○ ○ ○ ○ ○

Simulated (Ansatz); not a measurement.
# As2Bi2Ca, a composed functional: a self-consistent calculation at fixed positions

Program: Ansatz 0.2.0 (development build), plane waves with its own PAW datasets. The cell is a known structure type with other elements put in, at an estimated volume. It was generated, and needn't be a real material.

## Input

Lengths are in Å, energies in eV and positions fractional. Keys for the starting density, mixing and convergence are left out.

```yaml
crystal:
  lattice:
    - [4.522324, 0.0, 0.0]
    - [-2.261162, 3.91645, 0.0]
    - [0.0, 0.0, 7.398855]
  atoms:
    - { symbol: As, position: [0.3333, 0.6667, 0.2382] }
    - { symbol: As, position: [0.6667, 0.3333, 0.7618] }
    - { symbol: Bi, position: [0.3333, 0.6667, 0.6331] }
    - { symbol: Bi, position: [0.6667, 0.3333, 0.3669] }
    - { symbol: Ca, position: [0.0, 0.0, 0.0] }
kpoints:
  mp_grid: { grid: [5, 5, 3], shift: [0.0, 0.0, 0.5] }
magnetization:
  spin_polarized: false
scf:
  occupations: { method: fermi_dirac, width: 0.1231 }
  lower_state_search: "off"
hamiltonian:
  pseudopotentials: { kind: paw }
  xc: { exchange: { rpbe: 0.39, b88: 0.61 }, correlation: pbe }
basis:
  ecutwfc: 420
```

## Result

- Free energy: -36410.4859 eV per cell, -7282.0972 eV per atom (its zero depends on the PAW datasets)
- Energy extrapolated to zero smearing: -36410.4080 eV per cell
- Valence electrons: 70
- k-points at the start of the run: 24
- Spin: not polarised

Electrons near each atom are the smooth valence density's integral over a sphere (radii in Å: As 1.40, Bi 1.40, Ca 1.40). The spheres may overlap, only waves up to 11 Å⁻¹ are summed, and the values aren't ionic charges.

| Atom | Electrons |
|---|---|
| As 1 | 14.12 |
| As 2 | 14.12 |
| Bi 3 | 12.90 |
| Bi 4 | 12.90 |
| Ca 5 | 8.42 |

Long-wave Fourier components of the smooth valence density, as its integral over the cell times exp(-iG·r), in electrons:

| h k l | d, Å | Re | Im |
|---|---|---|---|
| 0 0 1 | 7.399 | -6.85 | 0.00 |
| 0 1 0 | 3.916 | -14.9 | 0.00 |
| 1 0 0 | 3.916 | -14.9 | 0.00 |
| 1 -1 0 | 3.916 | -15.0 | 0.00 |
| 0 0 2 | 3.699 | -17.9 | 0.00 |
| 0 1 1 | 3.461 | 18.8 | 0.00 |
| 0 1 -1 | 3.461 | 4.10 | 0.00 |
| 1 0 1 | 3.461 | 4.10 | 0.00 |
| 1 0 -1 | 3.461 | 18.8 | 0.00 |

○ ○ ○ ○ ○

■ ASSIGNMENT
From the entries above, return exactly the line containing "- Spin: not polarised", the line containing "Ca 5 | 8.42 |", and all lines between, and nothing else.

■ ANSWER SPACE
- Spin: not polarised

Electrons near each atom are the smooth valence density's integral over a sphere (radii in Å: As 1.40, Bi 1.40, Ca 1.40). The spheres may overlap, only waves up to 11 Å⁻¹ are summed, and the values aren't ionic charges.

| Atom | Electrons |
|---|---|
| As 1 | 14.12 |
| As 2 | 14.12 |
| Bi 3 | 12.90 |
| Bi 4 | 12.90 |
| Ca 5 | 8.42 |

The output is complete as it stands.